- **Available data**:
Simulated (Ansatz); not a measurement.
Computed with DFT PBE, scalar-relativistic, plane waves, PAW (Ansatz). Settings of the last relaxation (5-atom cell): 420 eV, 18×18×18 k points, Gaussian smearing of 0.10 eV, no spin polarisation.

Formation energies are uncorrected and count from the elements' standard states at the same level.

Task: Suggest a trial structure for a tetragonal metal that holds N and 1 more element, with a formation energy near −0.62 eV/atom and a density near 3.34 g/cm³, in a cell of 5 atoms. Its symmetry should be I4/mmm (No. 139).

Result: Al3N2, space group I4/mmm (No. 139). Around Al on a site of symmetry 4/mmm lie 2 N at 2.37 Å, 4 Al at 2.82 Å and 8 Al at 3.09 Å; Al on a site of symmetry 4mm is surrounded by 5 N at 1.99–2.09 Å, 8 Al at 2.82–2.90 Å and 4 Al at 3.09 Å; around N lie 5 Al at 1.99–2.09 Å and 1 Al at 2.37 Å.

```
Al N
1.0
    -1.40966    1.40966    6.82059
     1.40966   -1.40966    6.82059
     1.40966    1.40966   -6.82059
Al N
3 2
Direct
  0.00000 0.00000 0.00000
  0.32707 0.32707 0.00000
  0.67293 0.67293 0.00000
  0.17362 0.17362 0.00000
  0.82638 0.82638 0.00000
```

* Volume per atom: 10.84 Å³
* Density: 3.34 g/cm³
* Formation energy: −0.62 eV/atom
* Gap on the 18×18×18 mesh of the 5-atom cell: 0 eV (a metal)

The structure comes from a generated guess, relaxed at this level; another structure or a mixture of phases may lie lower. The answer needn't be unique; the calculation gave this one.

- **Requirement**: Beginning at the first line of the records, retype exactly every line up to and including the one with "Task: Suggest a".

- **Written response**:
Simulated (Ansatz); not a measurement.
Computed with DFT PBE, scalar-relativistic, plane waves, PAW (Ansatz). Settings of the last relaxation (5-atom cell): 420 eV, 18×18×18 k points, Gaussian smearing of 0.10 eV, no spin polarisation.

Formation energies are uncorrected and count from the elements' standard states at the same level.

Task: Suggest a trial structure for a tetragonal metal that holds N and 1 more element, with a formation energy near −0.62 eV/atom and a density near 3.34 g/cm³, in a cell of 5 atoms. Its symmetry should be I4/mmm (No. 139).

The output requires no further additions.